-- Opening Marker --

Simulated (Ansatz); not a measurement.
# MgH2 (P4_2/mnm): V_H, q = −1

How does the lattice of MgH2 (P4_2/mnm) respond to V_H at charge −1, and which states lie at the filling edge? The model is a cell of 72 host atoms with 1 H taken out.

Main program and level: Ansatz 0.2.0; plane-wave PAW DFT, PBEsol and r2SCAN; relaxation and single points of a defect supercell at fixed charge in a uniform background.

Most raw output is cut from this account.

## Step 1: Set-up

-- Closing Marker --

=== Assigned task ===
Each record is to be repeated word for word, with none skipped.

=== Response ===
Simulated (Ansatz); not a measurement.
# MgH2 (P4_2/mnm): V_H, q = −1

How does the lattice of MgH2 (P4_2/mnm) respond to V_H at charge −1, and which states lie at the filling edge? The model is a cell of 72 host atoms with 1 H taken out.

Main program and level: Ansatz 0.2.0; plane-wave PAW DFT, PBEsol and r2SCAN; relaxation and single points of a defect supercell at fixed charge in a uniform background.

Most raw output is cut from this account.

## Step 1: Set-up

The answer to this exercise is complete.